● Work request
Make an exact copy of the lines starting at the top of the listing below and ending at the line that contains "Frames 5 fs", inclusive.

● Record extracts
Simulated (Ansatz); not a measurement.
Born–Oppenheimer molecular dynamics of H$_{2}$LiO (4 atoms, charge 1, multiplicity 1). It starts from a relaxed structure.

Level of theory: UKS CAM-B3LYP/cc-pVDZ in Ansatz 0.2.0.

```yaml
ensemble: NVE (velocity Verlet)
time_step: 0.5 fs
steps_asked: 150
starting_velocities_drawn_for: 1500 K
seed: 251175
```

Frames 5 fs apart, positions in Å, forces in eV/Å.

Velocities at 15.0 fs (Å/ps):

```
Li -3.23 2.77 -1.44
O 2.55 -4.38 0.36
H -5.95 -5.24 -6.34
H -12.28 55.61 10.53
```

● Task answer
Simulated (Ansatz); not a measurement.
Born–Oppenheimer molecular dynamics of H$_{2}$LiO (4 atoms, charge 1, multiplicity 1). It starts from a relaxed structure.

Level of theory: UKS CAM-B3LYP/cc-pVDZ in Ansatz 0.2.0.

```yaml
ensemble: NVE (velocity Verlet)
time_step: 0.5 fs
steps_asked: 150
starting_velocities_drawn_for: 1500 K
seed: 251175
```

Frames 5 fs apart, positions in Å, forces in eV/Å.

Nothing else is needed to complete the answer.